» Brief
Copy every entry below, exactly and in full.

[Opening Dataset excerpts section]
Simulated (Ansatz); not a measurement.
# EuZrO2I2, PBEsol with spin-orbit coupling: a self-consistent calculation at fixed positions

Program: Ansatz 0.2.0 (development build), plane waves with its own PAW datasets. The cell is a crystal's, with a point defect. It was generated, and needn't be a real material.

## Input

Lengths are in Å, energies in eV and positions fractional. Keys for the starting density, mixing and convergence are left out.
[Closing Dataset excerpts section]

» Task solution
Simulated (Ansatz); not a measurement.
# EuZrO2I2, PBEsol with spin-orbit coupling: a self-consistent calculation at fixed positions

Program: Ansatz 0.2.0 (development build), plane waves with its own PAW datasets. The cell is a crystal's, with a point defect. It was generated, and needn't be a real material.

## Input

Lengths are in Å, energies in eV and positions fractional. Keys for the starting density, mixing and convergence are left out.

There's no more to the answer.